## DATA
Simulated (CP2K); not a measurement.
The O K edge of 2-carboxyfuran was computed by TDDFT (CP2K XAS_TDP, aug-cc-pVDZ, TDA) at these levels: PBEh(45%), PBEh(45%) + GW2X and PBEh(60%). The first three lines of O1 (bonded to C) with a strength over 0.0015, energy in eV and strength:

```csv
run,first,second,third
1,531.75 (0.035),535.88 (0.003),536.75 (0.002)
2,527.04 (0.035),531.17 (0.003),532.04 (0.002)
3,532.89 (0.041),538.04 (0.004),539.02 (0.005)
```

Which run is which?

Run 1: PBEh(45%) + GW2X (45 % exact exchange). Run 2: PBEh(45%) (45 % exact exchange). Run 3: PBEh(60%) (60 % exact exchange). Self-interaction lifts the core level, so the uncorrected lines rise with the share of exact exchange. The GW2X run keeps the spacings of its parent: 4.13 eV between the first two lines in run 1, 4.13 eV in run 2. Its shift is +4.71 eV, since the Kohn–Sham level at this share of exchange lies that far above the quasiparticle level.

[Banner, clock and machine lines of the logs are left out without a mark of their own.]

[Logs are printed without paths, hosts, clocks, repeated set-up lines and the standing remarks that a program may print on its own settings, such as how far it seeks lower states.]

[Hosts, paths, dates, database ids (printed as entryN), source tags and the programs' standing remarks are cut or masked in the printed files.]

## ACTION ITEM
Above this task is a listing. Restate, word for word and with nothing added, the lines from the one with "Which run is which?" through the one with "[Logs are printed".

## RESULT
Which run is which?

Run 1: PBEh(45%) + GW2X (45 % exact exchange). Run 2: PBEh(45%) (45 % exact exchange). Run 3: PBEh(60%) (60 % exact exchange). Self-interaction lifts the core level, so the uncorrected lines rise with the share of exact exchange. The GW2X run keeps the spacings of its parent: 4.13 eV between the first two lines in run 1, 4.13 eV in run 2. Its shift is +4.71 eV, since the Kohn–Sham level at this share of exchange lies that far above the quasiparticle level.

[Banner, clock and machine lines of the logs are left out without a mark of their own.]

[Logs are printed without paths, hosts, clocks, repeated set-up lines and the standing remarks that a program may print on its own settings, such as how far it seeks lower states.]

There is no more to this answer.